☆ ☆ ☆
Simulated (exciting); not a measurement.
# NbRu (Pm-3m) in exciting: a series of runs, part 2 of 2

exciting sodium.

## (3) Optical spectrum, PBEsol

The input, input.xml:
☆ ☆ ☆

Requirement
As the answer, set down only the lines from the data above between the one holding "exciting sodium." and the one holding "## (3) Optical spectrum, PBEsol", inclusive, exactly as they read.

Worked solution
exciting sodium.

## (3) Optical spectrum, PBEsol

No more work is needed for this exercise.